▶ ASSIGNED TASK:
Only the lines from the top of the data through the line with "Answer: Pressure -8.6 GPa." should be repeated, each exactly as written.

▶ DATASET ENTRIES:
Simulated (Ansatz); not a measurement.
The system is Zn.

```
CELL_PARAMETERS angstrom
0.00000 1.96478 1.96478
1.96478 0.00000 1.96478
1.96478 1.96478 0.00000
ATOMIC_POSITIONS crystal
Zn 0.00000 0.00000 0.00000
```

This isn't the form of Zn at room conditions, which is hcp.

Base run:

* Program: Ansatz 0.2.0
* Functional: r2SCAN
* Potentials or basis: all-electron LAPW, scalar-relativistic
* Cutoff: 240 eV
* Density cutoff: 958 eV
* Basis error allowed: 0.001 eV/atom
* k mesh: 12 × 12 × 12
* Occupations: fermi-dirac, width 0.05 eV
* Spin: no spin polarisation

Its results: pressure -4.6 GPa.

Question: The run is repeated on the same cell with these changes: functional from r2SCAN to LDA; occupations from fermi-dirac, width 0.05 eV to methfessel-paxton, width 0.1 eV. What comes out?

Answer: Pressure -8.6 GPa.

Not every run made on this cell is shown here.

▶ EXERCISE RESPONSE:
Simulated (Ansatz); not a measurement.
The system is Zn.

```
CELL_PARAMETERS angstrom
0.00000 1.96478 1.96478
1.96478 0.00000 1.96478
1.96478 1.96478 0.00000
ATOMIC_POSITIONS crystal
Zn 0.00000 0.00000 0.00000
```

This isn't the form of Zn at room conditions, which is hcp.

Base run:

* Program: Ansatz 0.2.0
* Functional: r2SCAN
* Potentials or basis: all-electron LAPW, scalar-relativistic
* Cutoff: 240 eV
* Density cutoff: 958 eV
* Basis error allowed: 0.001 eV/atom
* k mesh: 12 × 12 × 12
* Occupations: fermi-dirac, width 0.05 eV
* Spin: no spin polarisation

Its results: pressure -4.6 GPa.

Question: The run is repeated on the same cell with these changes: functional from r2SCAN to LDA; occupations from fermi-dirac, width 0.05 eV to methfessel-paxton, width 0.1 eV. What comes out?

Answer: Pressure -8.6 GPa.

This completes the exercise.